Work request: From the entries that follow, reproduce exactly and only the lines from the line with "# KTaO3 (Pm-3m): relaxation of cell and ions" to the line with "### 2 The code", endpoints included.

Dataset content:
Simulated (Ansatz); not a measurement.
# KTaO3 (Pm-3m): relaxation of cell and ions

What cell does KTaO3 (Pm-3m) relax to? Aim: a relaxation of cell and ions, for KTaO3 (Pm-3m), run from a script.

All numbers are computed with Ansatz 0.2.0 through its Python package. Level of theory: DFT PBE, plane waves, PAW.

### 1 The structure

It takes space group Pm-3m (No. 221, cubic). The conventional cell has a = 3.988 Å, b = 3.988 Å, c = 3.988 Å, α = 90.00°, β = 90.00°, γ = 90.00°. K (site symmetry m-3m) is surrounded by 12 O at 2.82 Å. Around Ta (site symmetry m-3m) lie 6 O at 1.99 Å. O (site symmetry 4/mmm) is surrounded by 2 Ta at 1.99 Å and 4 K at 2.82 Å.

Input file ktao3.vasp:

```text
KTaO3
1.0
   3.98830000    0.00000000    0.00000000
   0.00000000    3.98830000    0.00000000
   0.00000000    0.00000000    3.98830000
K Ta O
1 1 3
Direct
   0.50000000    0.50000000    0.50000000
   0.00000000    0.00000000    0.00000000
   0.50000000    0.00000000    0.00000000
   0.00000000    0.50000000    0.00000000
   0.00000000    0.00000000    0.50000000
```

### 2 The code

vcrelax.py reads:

Reply:
# KTaO3 (Pm-3m): relaxation of cell and ions

What cell does KTaO3 (Pm-3m) relax to? Aim: a relaxation of cell and ions, for KTaO3 (Pm-3m), run from a script.

All numbers are computed with Ansatz 0.2.0 through its Python package. Level of theory: DFT PBE, plane waves, PAW.

### 1 The structure

It takes space group Pm-3m (No. 221, cubic). The conventional cell has a = 3.988 Å, b = 3.988 Å, c = 3.988 Å, α = 90.00°, β = 90.00°, γ = 90.00°. K (site symmetry m-3m) is surrounded by 12 O at 2.82 Å. Around Ta (site symmetry m-3m) lie 6 O at 1.99 Å. O (site symmetry 4/mmm) is surrounded by 2 Ta at 1.99 Å and 4 K at 2.82 Å.

Input file ktao3.vasp:

```text
KTaO3
1.0
   3.98830000    0.00000000    0.00000000
   0.00000000    3.98830000    0.00000000
   0.00000000    0.00000000    3.98830000
K Ta O
1 1 3
Direct
   0.50000000    0.50000000    0.50000000
   0.00000000    0.00000000    0.00000000
   0.50000000    0.00000000    0.00000000
   0.00000000    0.50000000    0.00000000
   0.00000000    0.00000000    0.50000000
```

### 2 The code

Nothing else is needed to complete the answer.